**Work item**
In the records below, find the line containing "In doubt: the" and the line containing "This step: DFT, PBE, plane-wave"; please repeat exactly the lines from one to the other, both included, and nothing more.

Top of Dataset entries

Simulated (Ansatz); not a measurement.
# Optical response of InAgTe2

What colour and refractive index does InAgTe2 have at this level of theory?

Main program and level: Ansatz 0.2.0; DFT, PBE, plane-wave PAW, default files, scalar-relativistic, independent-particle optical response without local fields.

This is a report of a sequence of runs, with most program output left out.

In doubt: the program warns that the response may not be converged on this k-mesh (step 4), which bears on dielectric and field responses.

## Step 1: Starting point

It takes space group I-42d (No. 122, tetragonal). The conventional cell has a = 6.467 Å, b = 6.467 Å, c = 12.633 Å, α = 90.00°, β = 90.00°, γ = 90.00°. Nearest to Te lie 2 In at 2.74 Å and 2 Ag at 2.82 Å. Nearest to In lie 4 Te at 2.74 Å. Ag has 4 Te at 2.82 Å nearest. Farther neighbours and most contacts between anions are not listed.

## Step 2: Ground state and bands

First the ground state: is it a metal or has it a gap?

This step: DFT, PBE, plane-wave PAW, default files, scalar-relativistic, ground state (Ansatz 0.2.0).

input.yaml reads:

Bottom of Dataset entries

**Result**
In doubt: the program warns that the response may not be converged on this k-mesh (step 4), which bears on dielectric and field responses.

## Step 1: Starting point

It takes space group I-42d (No. 122, tetragonal). The conventional cell has a = 6.467 Å, b = 6.467 Å, c = 12.633 Å, α = 90.00°, β = 90.00°, γ = 90.00°. Nearest to Te lie 2 In at 2.74 Å and 2 Ag at 2.82 Å. Nearest to In lie 4 Te at 2.74 Å. Ag has 4 Te at 2.82 Å nearest. Farther neighbours and most contacts between anions are not listed.

## Step 2: Ground state and bands

First the ground state: is it a metal or has it a gap?

This step: DFT, PBE, plane-wave PAW, default files, scalar-relativistic, ground state (Ansatz 0.2.0).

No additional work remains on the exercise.